- [Work order] Read the data and repeat all of it exactly.

- [Recorded data]
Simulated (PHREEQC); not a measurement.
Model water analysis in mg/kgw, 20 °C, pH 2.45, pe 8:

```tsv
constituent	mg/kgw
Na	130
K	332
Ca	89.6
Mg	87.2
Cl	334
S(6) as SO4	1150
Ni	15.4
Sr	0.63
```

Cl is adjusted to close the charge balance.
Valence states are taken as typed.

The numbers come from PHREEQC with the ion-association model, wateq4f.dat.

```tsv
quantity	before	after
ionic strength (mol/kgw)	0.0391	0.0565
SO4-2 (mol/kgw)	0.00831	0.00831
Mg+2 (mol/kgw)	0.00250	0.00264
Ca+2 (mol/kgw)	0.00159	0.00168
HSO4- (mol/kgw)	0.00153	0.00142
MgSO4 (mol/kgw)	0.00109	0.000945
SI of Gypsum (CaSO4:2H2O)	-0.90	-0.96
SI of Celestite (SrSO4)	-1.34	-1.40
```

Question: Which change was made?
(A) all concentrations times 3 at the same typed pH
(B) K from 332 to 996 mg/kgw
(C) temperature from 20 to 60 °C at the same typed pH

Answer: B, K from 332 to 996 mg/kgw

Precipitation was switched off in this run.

- [Your solution]
Simulated (PHREEQC); not a measurement.
Model water analysis in mg/kgw, 20 °C, pH 2.45, pe 8:

```tsv
constituent	mg/kgw
Na	130
K	332
Ca	89.6
Mg	87.2
Cl	334
S(6) as SO4	1150
Ni	15.4
Sr	0.63
```

Cl is adjusted to close the charge balance.
Valence states are taken as typed.

The numbers come from PHREEQC with the ion-association model, wateq4f.dat.

```tsv
quantity	before	after
ionic strength (mol/kgw)	0.0391	0.0565
SO4-2 (mol/kgw)	0.00831	0.00831
Mg+2 (mol/kgw)	0.00250	0.00264
Ca+2 (mol/kgw)	0.00159	0.00168
HSO4- (mol/kgw)	0.00153	0.00142
MgSO4 (mol/kgw)	0.00109	0.000945
SI of Gypsum (CaSO4:2H2O)	-0.90	-0.96
SI of Celestite (SrSO4)	-1.34	-1.40
```

Question: Which change was made?
(A) all concentrations times 3 at the same typed pH
(B) K from 332 to 996 mg/kgw
(C) temperature from 20 to 60 °C at the same typed pH

Answer: B, K from 332 to 996 mg/kgw

Precipitation was switched off in this run.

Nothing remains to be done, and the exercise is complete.